**Work item:** In the listing below, locate the line that contains "-37.1 | 5.39 |" and the line that contains "-10.1 | 1.42 |". Restate word for word those two lines and every line between them, and nothing else.

========================================
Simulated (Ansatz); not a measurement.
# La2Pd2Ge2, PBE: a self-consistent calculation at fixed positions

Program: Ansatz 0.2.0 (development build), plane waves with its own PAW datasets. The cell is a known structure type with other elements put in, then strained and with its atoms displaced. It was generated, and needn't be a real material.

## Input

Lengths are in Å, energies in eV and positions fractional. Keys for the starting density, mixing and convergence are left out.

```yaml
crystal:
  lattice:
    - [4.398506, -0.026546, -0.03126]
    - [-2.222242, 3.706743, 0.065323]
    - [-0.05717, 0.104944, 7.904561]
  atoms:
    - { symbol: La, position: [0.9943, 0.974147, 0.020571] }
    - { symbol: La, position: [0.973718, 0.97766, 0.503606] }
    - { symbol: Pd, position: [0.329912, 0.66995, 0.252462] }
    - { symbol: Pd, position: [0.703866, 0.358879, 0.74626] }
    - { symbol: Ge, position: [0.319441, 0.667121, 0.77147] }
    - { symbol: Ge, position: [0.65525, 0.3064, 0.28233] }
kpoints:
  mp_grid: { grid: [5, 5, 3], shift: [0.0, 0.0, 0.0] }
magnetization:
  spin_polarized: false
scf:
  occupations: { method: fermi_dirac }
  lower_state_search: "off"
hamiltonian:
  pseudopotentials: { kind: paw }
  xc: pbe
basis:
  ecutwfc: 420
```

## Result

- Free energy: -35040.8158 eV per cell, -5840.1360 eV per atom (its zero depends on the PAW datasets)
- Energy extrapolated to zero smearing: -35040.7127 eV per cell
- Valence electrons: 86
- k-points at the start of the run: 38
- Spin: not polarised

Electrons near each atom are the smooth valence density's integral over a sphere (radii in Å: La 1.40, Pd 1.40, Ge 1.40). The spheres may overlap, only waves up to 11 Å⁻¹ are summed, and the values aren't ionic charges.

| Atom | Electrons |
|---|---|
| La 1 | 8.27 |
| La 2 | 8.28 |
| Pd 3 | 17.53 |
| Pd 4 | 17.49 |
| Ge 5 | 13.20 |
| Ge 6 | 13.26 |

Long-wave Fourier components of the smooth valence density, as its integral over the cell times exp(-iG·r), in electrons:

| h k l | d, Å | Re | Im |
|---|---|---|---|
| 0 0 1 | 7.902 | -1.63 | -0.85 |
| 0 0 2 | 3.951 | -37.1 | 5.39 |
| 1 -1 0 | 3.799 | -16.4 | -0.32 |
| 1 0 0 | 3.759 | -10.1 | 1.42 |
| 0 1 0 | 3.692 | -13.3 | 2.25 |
========================================

**Task output:**
| 0 0 2 | 3.951 | -37.1 | 5.39 |
| 1 -1 0 | 3.799 | -16.4 | -0.32 |
| 1 0 0 | 3.759 | -10.1 | 1.42 |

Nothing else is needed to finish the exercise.